**EXTRACTED INFORMATION:**
-- -- --

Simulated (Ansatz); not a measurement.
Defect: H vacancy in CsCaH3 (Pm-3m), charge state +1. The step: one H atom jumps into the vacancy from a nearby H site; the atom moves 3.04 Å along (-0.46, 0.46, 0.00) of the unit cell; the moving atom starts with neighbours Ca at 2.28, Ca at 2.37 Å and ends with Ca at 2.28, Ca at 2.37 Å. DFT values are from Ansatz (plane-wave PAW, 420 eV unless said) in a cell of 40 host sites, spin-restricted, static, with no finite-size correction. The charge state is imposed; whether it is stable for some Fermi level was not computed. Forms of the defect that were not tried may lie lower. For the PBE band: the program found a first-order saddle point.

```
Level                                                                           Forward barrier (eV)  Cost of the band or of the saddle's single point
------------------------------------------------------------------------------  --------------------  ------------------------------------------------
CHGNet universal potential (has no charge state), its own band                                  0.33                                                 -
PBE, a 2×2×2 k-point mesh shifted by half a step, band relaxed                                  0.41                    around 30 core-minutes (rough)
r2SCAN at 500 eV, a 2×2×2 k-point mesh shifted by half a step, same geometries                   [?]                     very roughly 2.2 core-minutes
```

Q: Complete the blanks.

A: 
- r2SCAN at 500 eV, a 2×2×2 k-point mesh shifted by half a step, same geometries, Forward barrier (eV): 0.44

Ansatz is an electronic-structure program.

-- -- --

**WORK REQUEST:**
Your task is to restate, word for word, the lines from the beginning of the records to the line with "- r2SCAN at", inclusive.

**WRITTEN ANSWER:**
Simulated (Ansatz); not a measurement.
Defect: H vacancy in CsCaH3 (Pm-3m), charge state +1. The step: one H atom jumps into the vacancy from a nearby H site; the atom moves 3.04 Å along (-0.46, 0.46, 0.00) of the unit cell; the moving atom starts with neighbours Ca at 2.28, Ca at 2.37 Å and ends with Ca at 2.28, Ca at 2.37 Å. DFT values are from Ansatz (plane-wave PAW, 420 eV unless said) in a cell of 40 host sites, spin-restricted, static, with no finite-size correction. The charge state is imposed; whether it is stable for some Fermi level was not computed. Forms of the defect that were not tried may lie lower. For the PBE band: the program found a first-order saddle point.

```
Level                                                                           Forward barrier (eV)  Cost of the band or of the saddle's single point
------------------------------------------------------------------------------  --------------------  ------------------------------------------------
CHGNet universal potential (has no charge state), its own band                                  0.33                                                 -
PBE, a 2×2×2 k-point mesh shifted by half a step, band relaxed                                  0.41                    around 30 core-minutes (rough)
r2SCAN at 500 eV, a 2×2×2 k-point mesh shifted by half a step, same geometries                   [?]                     very roughly 2.2 core-minutes
```

Q: Complete the blanks.

A: 
- r2SCAN at 500 eV, a 2×2×2 k-point mesh shifted by half a step, same geometries, Forward barrier (eV): 0.44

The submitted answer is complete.